» Provided data
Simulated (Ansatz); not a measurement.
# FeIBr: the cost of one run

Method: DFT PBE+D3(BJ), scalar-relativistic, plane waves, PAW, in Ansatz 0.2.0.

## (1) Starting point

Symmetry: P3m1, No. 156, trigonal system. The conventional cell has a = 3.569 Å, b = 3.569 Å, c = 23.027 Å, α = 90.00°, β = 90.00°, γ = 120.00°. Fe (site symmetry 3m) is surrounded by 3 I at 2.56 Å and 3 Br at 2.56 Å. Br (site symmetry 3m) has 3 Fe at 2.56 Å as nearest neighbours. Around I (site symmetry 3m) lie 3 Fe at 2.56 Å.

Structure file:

» Requirement
An exact copy of the lines above between the line holding "## (1) Starting point" and the line holding "Symmetry: P3m1, No.", inclusive, is the whole answer.

» Problem solution
## (1) Starting point

Symmetry: P3m1, No. 156, trigonal system. The conventional cell has a = 3.569 Å, b = 3.569 Å, c = 23.027 Å, α = 90.00°, β = 90.00°, γ = 120.00°. Fe (site symmetry 3m) is surrounded by 3 I at 2.56 Å and 3 Br at 2.56 Å. Br (site symmetry 3m) has 3 Fe at 2.56 Å as nearest neighbours. Around I (site symmetry 3m) lie 3 Fe at 2.56 Å.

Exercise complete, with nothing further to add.